Exercise -
Word for word, restate the lines of the data from the first through the one containing "The slice is", and nothing else.

+++ Data records +++

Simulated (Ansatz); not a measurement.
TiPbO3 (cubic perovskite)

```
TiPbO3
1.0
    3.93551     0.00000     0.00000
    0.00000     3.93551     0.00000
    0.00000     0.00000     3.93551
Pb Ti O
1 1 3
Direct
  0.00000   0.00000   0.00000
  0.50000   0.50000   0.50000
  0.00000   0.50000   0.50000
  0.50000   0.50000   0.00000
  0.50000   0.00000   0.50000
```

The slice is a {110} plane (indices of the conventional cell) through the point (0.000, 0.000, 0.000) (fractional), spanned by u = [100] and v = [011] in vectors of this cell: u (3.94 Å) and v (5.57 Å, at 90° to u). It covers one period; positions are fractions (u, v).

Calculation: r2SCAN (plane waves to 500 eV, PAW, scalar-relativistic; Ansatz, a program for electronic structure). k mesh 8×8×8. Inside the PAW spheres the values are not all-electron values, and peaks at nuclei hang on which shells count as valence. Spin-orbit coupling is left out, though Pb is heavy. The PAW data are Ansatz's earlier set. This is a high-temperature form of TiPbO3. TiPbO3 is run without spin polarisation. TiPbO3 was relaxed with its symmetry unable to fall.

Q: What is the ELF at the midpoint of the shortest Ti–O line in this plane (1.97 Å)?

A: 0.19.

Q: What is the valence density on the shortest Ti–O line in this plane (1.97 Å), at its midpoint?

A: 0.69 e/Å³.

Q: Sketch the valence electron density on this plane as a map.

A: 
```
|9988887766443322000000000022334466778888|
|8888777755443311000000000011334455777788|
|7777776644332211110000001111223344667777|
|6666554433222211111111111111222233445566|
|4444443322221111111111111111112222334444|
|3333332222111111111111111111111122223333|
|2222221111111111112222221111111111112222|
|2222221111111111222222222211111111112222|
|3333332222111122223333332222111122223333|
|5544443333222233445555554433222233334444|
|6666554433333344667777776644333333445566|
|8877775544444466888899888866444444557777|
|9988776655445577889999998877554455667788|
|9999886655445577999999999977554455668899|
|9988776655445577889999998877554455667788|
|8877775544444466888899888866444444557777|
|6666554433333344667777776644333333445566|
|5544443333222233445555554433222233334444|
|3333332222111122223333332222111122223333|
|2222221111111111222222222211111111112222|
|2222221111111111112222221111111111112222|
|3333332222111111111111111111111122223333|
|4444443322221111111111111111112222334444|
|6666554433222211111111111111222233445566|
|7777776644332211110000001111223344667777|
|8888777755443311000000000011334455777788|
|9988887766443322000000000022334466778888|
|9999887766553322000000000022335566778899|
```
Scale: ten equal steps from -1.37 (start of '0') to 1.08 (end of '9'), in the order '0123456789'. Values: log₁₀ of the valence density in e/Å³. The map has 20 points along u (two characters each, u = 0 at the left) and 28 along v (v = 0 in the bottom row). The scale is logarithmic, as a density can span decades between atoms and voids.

+++

Exercise output -
Simulated (Ansatz); not a measurement.
TiPbO3 (cubic perovskite)

```
TiPbO3
1.0
    3.93551     0.00000     0.00000
    0.00000     3.93551     0.00000
    0.00000     0.00000     3.93551
Pb Ti O
1 1 3
Direct
  0.00000   0.00000   0.00000
  0.50000   0.50000   0.50000
  0.00000   0.50000   0.50000
  0.50000   0.50000   0.00000
  0.50000   0.00000   0.50000
```

The slice is a {110} plane (indices of the conventional cell) through the point (0.000, 0.000, 0.000) (fractional), spanned by u = [100] and v = [011] in vectors of this cell: u (3.94 Å) and v (5.57 Å, at 90° to u). It covers one period; positions are fractions (u, v).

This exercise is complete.